# [ACTIVITY]
When you reach the line in the listing below that contains "5.25 → Hb(C1), hydrogen", begin returning lines exactly as written, and stop after the line that contains "3.47 → H(C3), hydrogen". Return no other lines.

# [MATERIAL SHOWN]
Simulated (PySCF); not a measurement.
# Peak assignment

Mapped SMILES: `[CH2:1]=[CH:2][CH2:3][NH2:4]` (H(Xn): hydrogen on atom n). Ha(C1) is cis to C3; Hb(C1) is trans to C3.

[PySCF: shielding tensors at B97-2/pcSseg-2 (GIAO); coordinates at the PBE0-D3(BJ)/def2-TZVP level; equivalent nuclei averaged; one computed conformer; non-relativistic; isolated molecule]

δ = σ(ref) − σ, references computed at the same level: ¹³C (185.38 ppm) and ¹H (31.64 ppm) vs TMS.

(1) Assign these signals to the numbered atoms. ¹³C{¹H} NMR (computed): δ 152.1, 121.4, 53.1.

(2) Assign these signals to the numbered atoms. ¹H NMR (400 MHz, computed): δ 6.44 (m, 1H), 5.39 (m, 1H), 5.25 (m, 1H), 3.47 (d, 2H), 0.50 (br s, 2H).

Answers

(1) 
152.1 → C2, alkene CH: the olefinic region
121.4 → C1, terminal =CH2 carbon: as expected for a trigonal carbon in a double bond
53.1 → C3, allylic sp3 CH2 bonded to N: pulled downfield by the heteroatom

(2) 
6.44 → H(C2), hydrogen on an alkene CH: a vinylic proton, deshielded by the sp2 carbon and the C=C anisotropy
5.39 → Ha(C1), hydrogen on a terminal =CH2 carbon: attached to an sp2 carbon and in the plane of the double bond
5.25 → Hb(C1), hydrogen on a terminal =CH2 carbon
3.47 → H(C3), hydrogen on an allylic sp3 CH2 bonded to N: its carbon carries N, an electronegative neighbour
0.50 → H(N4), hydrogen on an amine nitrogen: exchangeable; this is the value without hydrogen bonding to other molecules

# [PROBLEM SOLUTION]
5.25 → Hb(C1), hydrogen on a terminal =CH2 carbon
3.47 → H(C3), hydrogen on an allylic sp3 CH2 bonded to N: its carbon carries N, an electronegative neighbour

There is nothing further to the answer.